→ Work instruction
In the entries below, find the line with "16.2 | 0.24 |" and print exactly every line from there up to and including the line with "22.7 | -0.69 |", with no other lines.

Segment Start: Provided records
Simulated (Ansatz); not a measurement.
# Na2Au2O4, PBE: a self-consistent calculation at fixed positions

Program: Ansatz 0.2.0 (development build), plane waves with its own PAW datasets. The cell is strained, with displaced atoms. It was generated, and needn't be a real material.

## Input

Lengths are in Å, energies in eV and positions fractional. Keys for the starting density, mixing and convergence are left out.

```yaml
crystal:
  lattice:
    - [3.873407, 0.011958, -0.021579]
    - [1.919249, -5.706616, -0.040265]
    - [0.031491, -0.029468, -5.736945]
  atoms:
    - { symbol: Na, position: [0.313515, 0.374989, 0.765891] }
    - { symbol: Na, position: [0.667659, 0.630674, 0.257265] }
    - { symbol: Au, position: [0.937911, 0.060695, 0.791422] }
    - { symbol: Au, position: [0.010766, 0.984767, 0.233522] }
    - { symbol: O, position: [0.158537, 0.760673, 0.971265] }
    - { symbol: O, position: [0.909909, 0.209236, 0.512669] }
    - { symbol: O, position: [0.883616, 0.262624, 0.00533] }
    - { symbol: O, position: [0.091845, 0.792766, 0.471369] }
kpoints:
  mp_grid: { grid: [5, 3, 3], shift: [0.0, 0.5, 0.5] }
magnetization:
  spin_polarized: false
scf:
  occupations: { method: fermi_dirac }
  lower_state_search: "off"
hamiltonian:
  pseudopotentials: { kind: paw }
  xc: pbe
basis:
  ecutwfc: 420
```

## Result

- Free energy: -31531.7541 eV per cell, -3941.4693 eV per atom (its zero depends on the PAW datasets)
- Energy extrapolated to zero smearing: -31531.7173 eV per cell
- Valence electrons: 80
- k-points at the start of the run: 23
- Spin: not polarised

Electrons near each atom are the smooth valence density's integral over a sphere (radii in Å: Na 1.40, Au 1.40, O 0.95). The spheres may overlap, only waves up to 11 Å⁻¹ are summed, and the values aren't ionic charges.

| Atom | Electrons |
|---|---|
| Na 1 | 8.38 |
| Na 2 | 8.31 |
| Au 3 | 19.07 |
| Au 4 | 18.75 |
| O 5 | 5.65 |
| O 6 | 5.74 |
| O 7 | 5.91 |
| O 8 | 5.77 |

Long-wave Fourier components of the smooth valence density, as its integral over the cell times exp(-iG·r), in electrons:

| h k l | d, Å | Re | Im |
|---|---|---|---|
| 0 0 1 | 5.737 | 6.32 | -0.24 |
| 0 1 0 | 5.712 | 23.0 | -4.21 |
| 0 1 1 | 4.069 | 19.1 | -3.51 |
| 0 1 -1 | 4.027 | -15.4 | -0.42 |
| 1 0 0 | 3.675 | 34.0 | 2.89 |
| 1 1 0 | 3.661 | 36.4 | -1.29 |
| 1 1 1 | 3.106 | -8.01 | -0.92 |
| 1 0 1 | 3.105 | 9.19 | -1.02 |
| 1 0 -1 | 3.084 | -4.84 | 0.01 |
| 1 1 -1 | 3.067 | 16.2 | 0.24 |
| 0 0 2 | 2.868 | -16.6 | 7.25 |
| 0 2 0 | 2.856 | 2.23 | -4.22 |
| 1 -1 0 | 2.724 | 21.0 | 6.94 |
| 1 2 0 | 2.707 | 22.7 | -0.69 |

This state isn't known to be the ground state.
Segment End: Provided records

→ Written solution
| 1 1 -1 | 3.067 | 16.2 | 0.24 |
| 0 0 2 | 2.868 | -16.6 | 7.25 |
| 0 2 0 | 2.856 | 2.23 | -4.22 |
| 1 -1 0 | 2.724 | 21.0 | 6.94 |
| 1 2 0 | 2.707 | 22.7 | -0.69 |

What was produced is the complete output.